Action item:
The full set of entries below needs to be written out exactly.

Records shown:

▼

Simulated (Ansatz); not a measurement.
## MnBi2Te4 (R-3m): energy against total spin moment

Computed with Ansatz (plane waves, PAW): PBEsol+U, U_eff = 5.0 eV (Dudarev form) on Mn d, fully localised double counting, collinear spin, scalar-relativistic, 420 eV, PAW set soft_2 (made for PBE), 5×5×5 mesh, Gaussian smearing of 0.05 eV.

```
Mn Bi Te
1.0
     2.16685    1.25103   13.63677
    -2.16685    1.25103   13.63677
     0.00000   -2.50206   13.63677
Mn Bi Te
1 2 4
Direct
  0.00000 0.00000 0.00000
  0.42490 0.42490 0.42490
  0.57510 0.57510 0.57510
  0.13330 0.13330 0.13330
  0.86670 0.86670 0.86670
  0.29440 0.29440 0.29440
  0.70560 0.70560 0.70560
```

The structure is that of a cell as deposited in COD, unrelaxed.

▲

Reply:
Simulated (Ansatz); not a measurement.
## MnBi2Te4 (R-3m): energy against total spin moment

Computed with Ansatz (plane waves, PAW): PBEsol+U, U_eff = 5.0 eV (Dudarev form) on Mn d, fully localised double counting, collinear spin, scalar-relativistic, 420 eV, PAW set soft_2 (made for PBE), 5×5×5 mesh, Gaussian smearing of 0.05 eV.

```
Mn Bi Te
1.0
     2.16685    1.25103   13.63677
    -2.16685    1.25103   13.63677
     0.00000   -2.50206   13.63677
Mn Bi Te
1 2 4
Direct
  0.00000 0.00000 0.00000
  0.42490 0.42490 0.42490
  0.57510 0.57510 0.57510
  0.13330 0.13330 0.13330
  0.86670 0.86670 0.86670
  0.29440 0.29440 0.29440
  0.70560 0.70560 0.70560
```

The structure is that of a cell as deposited in COD, unrelaxed.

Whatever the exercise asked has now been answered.